▶ Action item
Please transcribe the following records in full, exactly as given.

----- Supplied records
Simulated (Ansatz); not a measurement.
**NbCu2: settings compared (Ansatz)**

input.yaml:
----------

▶ Answer space
Simulated (Ansatz); not a measurement.
**NbCu2: settings compared (Ansatz)**

input.yaml:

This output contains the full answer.